## [Source data]
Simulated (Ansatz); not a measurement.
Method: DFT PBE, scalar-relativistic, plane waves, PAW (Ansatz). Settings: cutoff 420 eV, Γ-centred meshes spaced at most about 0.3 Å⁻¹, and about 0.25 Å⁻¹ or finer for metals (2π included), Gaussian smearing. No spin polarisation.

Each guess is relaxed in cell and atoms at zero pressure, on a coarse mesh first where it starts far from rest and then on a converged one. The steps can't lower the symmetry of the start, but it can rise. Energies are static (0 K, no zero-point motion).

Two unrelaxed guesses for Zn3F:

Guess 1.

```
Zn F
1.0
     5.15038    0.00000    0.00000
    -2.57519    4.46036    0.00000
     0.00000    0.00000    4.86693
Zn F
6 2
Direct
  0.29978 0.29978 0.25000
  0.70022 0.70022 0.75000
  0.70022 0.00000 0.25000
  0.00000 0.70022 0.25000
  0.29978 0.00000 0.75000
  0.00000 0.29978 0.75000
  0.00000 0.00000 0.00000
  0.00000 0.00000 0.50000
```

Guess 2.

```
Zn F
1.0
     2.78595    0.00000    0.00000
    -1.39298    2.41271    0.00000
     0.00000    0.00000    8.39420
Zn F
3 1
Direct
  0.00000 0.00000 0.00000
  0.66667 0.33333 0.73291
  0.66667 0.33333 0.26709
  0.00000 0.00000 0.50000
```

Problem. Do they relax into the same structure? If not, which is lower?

## [Action item]
Reprint the whole listing above exactly.

## [Written response]
Simulated (Ansatz); not a measurement.
Method: DFT PBE, scalar-relativistic, plane waves, PAW (Ansatz). Settings: cutoff 420 eV, Γ-centred meshes spaced at most about 0.3 Å⁻¹, and about 0.25 Å⁻¹ or finer for metals (2π included), Gaussian smearing. No spin polarisation.

Each guess is relaxed in cell and atoms at zero pressure, on a coarse mesh first where it starts far from rest and then on a converged one. The steps can't lower the symmetry of the start, but it can rise. Energies are static (0 K, no zero-point motion).

Two unrelaxed guesses for Zn3F:

Guess 1.

```
Zn F
1.0
     5.15038    0.00000    0.00000
    -2.57519    4.46036    0.00000
     0.00000    0.00000    4.86693
Zn F
6 2
Direct
  0.29978 0.29978 0.25000
  0.70022 0.70022 0.75000
  0.70022 0.00000 0.25000
  0.00000 0.70022 0.25000
  0.29978 0.00000 0.75000
  0.00000 0.29978 0.75000
  0.00000 0.00000 0.00000
  0.00000 0.00000 0.50000
```

Guess 2.

```
Zn F
1.0
     2.78595    0.00000    0.00000
    -1.39298    2.41271    0.00000
     0.00000    0.00000    8.39420
Zn F
3 1
Direct
  0.00000 0.00000 0.00000
  0.66667 0.33333 0.73291
  0.66667 0.33333 0.26709
  0.00000 0.00000 0.50000
```

Problem. Do they relax into the same structure? If not, which is lower?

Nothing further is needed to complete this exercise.